→ Assigned task
The expected result is the material below, reproduced exactly from its first line through the line containing "## (1) Starting point".

▬▬▬▬▬▬

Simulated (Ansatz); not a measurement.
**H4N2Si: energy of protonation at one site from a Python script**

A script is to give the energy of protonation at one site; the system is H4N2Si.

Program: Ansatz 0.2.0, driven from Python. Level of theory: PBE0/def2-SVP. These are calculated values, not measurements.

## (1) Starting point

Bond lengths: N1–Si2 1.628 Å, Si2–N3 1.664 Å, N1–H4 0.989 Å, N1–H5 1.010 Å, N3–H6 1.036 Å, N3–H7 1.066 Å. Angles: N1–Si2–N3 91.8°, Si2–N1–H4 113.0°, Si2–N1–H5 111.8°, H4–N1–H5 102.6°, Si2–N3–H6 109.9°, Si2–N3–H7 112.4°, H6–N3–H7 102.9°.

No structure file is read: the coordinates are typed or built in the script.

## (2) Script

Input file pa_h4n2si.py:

▬▬▬▬▬▬

→ Exercise solution
Simulated (Ansatz); not a measurement.
**H4N2Si: energy of protonation at one site from a Python script**

A script is to give the energy of protonation at one site; the system is H4N2Si.

Program: Ansatz 0.2.0, driven from Python. Level of theory: PBE0/def2-SVP. These are calculated values, not measurements.

## (1) Starting point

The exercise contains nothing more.